§ **WORK REQUEST**
Give every line of the records exactly, please, from the first up to and including the one containing "Problem. Is TaGe2".

•••••

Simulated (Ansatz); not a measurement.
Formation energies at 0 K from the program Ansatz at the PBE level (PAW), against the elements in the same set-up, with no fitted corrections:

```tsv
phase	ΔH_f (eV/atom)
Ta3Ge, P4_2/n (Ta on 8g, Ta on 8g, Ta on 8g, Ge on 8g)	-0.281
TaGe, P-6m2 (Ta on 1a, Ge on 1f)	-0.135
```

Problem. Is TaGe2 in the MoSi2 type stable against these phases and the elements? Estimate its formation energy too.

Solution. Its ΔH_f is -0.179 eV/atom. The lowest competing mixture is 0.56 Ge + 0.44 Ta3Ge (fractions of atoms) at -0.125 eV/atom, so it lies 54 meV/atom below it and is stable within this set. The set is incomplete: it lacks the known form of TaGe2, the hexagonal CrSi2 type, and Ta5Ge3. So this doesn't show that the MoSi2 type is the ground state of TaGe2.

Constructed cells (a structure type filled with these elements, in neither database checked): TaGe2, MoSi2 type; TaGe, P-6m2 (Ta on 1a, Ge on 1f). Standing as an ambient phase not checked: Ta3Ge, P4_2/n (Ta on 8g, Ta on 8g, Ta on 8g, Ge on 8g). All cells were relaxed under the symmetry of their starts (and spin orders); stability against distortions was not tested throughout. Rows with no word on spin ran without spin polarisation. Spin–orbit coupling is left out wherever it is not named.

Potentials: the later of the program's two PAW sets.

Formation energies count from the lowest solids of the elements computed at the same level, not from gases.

•••••

§ **RESPONSE AREA**
Simulated (Ansatz); not a measurement.
Formation energies at 0 K from the program Ansatz at the PBE level (PAW), against the elements in the same set-up, with no fitted corrections:

```tsv
phase	ΔH_f (eV/atom)
Ta3Ge, P4_2/n (Ta on 8g, Ta on 8g, Ta on 8g, Ge on 8g)	-0.281
TaGe, P-6m2 (Ta on 1a, Ge on 1f)	-0.135
```

Problem. Is TaGe2 in the MoSi2 type stable against these phases and the elements? Estimate its formation energy too.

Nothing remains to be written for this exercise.